**INFORMATION GIVEN:**
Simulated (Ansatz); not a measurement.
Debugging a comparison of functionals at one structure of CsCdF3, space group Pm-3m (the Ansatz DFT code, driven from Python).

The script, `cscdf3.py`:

**ASSIGNED TASK:**
Repeat the lines from the first one in the records through the line containing "Debugging a comparison", exactly as written, and nothing else.

**YOUR SOLUTION:**
Simulated (Ansatz); not a measurement.
Debugging a comparison of functionals at one structure of CsCdF3, space group Pm-3m (the Ansatz DFT code, driven from Python).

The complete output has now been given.